::::::::::
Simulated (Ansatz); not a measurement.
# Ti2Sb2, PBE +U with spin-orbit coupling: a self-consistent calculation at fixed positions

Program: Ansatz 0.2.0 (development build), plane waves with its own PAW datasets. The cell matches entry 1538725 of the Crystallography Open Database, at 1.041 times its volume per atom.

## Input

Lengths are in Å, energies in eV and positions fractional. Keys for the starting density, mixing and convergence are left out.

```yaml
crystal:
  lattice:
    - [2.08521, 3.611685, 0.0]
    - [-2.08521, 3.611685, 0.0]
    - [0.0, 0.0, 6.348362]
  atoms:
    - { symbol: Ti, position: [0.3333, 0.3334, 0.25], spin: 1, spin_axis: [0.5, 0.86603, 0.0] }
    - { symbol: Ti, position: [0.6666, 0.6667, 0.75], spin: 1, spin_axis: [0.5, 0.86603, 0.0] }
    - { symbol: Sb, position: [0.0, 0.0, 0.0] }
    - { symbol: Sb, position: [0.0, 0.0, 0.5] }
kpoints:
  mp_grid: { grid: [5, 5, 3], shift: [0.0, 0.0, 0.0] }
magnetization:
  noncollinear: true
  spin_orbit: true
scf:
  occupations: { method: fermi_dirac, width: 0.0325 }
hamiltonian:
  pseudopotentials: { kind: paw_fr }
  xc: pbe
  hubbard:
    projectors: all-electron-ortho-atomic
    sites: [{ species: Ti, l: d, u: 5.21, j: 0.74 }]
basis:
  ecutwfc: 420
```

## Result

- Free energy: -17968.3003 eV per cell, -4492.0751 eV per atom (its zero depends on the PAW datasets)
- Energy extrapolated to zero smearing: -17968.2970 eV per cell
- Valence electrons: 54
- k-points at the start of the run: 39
::::::::::

- REQUIRED ACTION: Transcribe each entry exactly.

- PROBLEM SOLUTION:
Simulated (Ansatz); not a measurement.
# Ti2Sb2, PBE +U with spin-orbit coupling: a self-consistent calculation at fixed positions

Program: Ansatz 0.2.0 (development build), plane waves with its own PAW datasets. The cell matches entry 1538725 of the Crystallography Open Database, at 1.041 times its volume per atom.

## Input

Lengths are in Å, energies in eV and positions fractional. Keys for the starting density, mixing and convergence are left out.

```yaml
crystal:
  lattice:
    - [2.08521, 3.611685, 0.0]
    - [-2.08521, 3.611685, 0.0]
    - [0.0, 0.0, 6.348362]
  atoms:
    - { symbol: Ti, position: [0.3333, 0.3334, 0.25], spin: 1, spin_axis: [0.5, 0.86603, 0.0] }
    - { symbol: Ti, position: [0.6666, 0.6667, 0.75], spin: 1, spin_axis: [0.5, 0.86603, 0.0] }
    - { symbol: Sb, position: [0.0, 0.0, 0.0] }
    - { symbol: Sb, position: [0.0, 0.0, 0.5] }
kpoints:
  mp_grid: { grid: [5, 5, 3], shift: [0.0, 0.0, 0.0] }
magnetization:
  noncollinear: true
  spin_orbit: true
scf:
  occupations: { method: fermi_dirac, width: 0.0325 }
hamiltonian:
  pseudopotentials: { kind: paw_fr }
  xc: pbe
  hubbard:
    projectors: all-electron-ortho-atomic
    sites: [{ species: Ti, l: d, u: 5.21, j: 0.74 }]
basis:
  ecutwfc: 420
```

## Result

- Free energy: -17968.3003 eV per cell, -4492.0751 eV per atom (its zero depends on the PAW datasets)
- Energy extrapolated to zero smearing: -17968.2970 eV per cell
- Valence electrons: 54
- k-points at the start of the run: 39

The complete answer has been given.